Records supplied
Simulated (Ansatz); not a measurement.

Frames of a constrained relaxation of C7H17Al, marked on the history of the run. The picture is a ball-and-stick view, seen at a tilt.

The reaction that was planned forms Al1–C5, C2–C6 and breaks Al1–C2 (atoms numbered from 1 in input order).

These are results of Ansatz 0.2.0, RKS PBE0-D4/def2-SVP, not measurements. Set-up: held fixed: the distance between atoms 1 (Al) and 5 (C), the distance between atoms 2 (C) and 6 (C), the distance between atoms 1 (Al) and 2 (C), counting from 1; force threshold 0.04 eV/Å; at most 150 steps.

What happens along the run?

Activity
Repeat the listing exactly.

Written solution
Simulated (Ansatz); not a measurement.

Frames of a constrained relaxation of C7H17Al, marked on the history of the run. The picture is a ball-and-stick view, seen at a tilt.

The reaction that was planned forms Al1–C5, C2–C6 and breaks Al1–C2 (atoms numbered from 1 in input order).

These are results of Ansatz 0.2.0, RKS PBE0-D4/def2-SVP, not measurements. Set-up: held fixed: the distance between atoms 1 (Al) and 5 (C), the distance between atoms 2 (C) and 6 (C), the distance between atoms 1 (Al) and 2 (C), counting from 1; force threshold 0.04 eV/Å; at most 150 steps.

What happens along the run?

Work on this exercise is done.